**ASSIGNED TASK:** Once the line holding "Program: Ansatz 0.2.0." is found in the listing below, write it out and each later line exactly, up to and including the one holding "8 further runs".

INFORMATION PROVIDED Block Start

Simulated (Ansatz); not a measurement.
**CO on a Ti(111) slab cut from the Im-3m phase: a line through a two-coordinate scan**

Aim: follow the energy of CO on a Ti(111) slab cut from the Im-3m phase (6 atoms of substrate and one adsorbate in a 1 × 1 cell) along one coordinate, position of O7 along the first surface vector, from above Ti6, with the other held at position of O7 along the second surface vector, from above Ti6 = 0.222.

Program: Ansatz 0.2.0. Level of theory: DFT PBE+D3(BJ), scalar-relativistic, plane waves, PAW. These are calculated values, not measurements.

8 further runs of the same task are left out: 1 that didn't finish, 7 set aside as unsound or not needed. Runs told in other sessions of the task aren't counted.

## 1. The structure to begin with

INFORMATION PROVIDED Block End

**WRITTEN REPLY:**
Program: Ansatz 0.2.0. Level of theory: DFT PBE+D3(BJ), scalar-relativistic, plane waves, PAW. These are calculated values, not measurements.

8 further runs of the same task are left out: 1 that didn't finish, 7 set aside as unsound or not needed. Runs told in other sessions of the task aren't counted.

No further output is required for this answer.